_Assignment_
I'd like every record written out again, exactly as it is.

_Supplied data_

------------------------------------------------------------------------

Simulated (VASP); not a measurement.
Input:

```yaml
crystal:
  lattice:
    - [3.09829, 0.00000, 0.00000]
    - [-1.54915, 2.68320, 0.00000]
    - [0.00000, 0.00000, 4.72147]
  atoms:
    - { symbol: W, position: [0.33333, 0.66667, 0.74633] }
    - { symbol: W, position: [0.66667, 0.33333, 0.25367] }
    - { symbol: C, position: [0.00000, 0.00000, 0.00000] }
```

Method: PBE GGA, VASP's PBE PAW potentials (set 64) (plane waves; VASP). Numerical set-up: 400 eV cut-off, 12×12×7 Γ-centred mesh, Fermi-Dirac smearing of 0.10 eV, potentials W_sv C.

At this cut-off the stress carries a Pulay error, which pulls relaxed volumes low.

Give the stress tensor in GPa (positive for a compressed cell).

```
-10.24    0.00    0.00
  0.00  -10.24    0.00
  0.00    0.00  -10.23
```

------------------------------------------------------------------------

_Solution_
Simulated (VASP); not a measurement.
Input:

```yaml
crystal:
  lattice:
    - [3.09829, 0.00000, 0.00000]
    - [-1.54915, 2.68320, 0.00000]
    - [0.00000, 0.00000, 4.72147]
  atoms:
    - { symbol: W, position: [0.33333, 0.66667, 0.74633] }
    - { symbol: W, position: [0.66667, 0.33333, 0.25367] }
    - { symbol: C, position: [0.00000, 0.00000, 0.00000] }
```

Method: PBE GGA, VASP's PBE PAW potentials (set 64) (plane waves; VASP). Numerical set-up: 400 eV cut-off, 12×12×7 Γ-centred mesh, Fermi-Dirac smearing of 0.10 eV, potentials W_sv C.

At this cut-off the stress carries a Pulay error, which pulls relaxed volumes low.

Give the stress tensor in GPa (positive for a compressed cell).

```
-10.24    0.00    0.00
  0.00  -10.24    0.00
  0.00    0.00  -10.23
```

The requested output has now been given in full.